▶ _Brief_
Word for word, reproduce each of the entries.

+===+

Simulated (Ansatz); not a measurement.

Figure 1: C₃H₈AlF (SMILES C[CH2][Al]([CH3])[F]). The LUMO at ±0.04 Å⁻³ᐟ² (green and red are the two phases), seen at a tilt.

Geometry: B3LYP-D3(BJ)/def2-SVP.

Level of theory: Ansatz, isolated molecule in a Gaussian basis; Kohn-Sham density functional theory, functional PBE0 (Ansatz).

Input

+===+

▶ _Answer section_
Simulated (Ansatz); not a measurement.

Figure 1: C₃H₈AlF (SMILES C[CH2][Al]([CH3])[F]). The LUMO at ±0.04 Å⁻³ᐟ² (green and red are the two phases), seen at a tilt.

Geometry: B3LYP-D3(BJ)/def2-SVP.

Level of theory: Ansatz, isolated molecule in a Gaussian basis; Kohn-Sham density functional theory, functional PBE0 (Ansatz).

Input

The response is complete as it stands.